ACTIVITY: The listing below holds a line with "4.68 g/cm³ |" and a line with "order | ferromagnetic |". Reproduce those two lines exactly, plus everything between them.

________

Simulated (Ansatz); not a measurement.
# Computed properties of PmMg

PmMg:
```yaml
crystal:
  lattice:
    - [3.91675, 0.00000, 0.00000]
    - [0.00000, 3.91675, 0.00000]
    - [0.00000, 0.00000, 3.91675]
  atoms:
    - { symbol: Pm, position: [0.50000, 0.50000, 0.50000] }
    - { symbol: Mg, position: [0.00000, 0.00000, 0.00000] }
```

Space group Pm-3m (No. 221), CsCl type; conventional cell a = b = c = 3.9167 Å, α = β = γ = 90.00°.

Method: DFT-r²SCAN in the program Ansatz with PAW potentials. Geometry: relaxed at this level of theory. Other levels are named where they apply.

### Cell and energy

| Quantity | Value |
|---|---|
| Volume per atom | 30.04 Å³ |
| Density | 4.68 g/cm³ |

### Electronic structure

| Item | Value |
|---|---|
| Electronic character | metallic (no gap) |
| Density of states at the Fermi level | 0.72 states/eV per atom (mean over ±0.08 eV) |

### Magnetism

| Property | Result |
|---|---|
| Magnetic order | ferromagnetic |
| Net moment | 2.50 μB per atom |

________

YOUR SOLUTION:
| Density | 4.68 g/cm³ |

### Electronic structure

| Item | Value |
|---|---|
| Electronic character | metallic (no gap) |
| Density of states at the Fermi level | 0.72 states/eV per atom (mean over ±0.08 eV) |

### Magnetism

| Property | Result |
|---|---|
| Magnetic order | ferromagnetic |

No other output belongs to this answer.